BRIEF: Output the listing below, all of it, exactly as given.

EXTRACTED MATERIAL:
▽

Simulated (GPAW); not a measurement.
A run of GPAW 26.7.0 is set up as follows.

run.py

△

EXPECTED ANSWER:
Simulated (GPAW); not a measurement.
A run of GPAW 26.7.0 is set up as follows.

run.py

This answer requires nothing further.